§ Work order
Reproduce only the top of the records, down to and including the line containing "Numbers of over".

§ Supplied data
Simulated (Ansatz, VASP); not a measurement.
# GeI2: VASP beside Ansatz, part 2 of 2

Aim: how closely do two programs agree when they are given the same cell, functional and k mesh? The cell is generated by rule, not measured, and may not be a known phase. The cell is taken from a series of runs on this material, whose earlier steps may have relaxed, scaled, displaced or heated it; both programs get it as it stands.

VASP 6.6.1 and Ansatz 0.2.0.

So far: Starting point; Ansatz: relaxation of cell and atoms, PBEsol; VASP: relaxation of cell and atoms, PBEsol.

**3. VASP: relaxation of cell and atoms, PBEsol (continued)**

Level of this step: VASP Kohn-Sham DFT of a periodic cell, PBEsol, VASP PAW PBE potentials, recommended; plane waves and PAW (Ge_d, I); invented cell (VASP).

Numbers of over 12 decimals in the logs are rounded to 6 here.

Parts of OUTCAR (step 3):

§ Solution
Simulated (Ansatz, VASP); not a measurement.
# GeI2: VASP beside Ansatz, part 2 of 2

Aim: how closely do two programs agree when they are given the same cell, functional and k mesh? The cell is generated by rule, not measured, and may not be a known phase. The cell is taken from a series of runs on this material, whose earlier steps may have relaxed, scaled, displaced or heated it; both programs get it as it stands.

VASP 6.6.1 and Ansatz 0.2.0.

So far: Starting point; Ansatz: relaxation of cell and atoms, PBEsol; VASP: relaxation of cell and atoms, PBEsol.

**3. VASP: relaxation of cell and atoms, PBEsol (continued)**

Level of this step: VASP Kohn-Sham DFT of a periodic cell, PBEsol, VASP PAW PBE potentials, recommended; plane waves and PAW (Ge_d, I); invented cell (VASP).

Numbers of over 12 decimals in the logs are rounded to 6 here.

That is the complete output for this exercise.